Action item: Transcribe exactly the lines that begin the material and continue through the line containing "Geometry: GFN2-xTB.". Leave out whatever follows.

Dataset:
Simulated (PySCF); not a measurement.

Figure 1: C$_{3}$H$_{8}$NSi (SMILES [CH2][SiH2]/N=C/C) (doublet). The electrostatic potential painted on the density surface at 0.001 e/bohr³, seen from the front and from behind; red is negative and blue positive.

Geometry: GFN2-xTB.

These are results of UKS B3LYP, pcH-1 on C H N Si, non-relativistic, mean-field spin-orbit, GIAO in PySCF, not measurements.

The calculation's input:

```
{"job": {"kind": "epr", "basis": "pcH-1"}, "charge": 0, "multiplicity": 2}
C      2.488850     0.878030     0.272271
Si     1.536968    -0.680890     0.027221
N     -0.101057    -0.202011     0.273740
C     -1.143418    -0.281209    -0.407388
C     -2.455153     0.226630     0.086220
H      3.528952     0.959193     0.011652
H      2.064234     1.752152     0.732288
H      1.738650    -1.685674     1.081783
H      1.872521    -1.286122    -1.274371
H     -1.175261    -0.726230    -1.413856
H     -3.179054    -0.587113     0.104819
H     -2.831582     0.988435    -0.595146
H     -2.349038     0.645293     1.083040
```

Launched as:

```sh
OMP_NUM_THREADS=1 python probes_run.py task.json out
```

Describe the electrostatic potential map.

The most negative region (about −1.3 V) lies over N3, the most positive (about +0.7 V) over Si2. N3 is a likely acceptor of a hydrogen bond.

Task output:
Simulated (PySCF); not a measurement.

Figure 1: C$_{3}$H$_{8}$NSi (SMILES [CH2][SiH2]/N=C/C) (doublet). The electrostatic potential painted on the density surface at 0.001 e/bohr³, seen from the front and from behind; red is negative and blue positive.

Geometry: GFN2-xTB.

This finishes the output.